Work item - Give back the full set of entries exactly, keeping each line intact.

********

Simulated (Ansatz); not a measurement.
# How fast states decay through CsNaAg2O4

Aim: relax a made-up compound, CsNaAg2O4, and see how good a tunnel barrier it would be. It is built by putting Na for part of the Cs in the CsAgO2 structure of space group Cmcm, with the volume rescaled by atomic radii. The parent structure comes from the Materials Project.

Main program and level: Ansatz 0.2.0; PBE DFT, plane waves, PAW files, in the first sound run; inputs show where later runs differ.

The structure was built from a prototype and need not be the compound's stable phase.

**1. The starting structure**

********

Answer box -
Simulated (Ansatz); not a measurement.
# How fast states decay through CsNaAg2O4

Aim: relax a made-up compound, CsNaAg2O4, and see how good a tunnel barrier it would be. It is built by putting Na for part of the Cs in the CsAgO2 structure of space group Cmcm, with the volume rescaled by atomic radii. The parent structure comes from the Materials Project.

Main program and level: Ansatz 0.2.0; PBE DFT, plane waves, PAW files, in the first sound run; inputs show where later runs differ.

The structure was built from a prototype and need not be the compound's stable phase.

**1. The starting structure**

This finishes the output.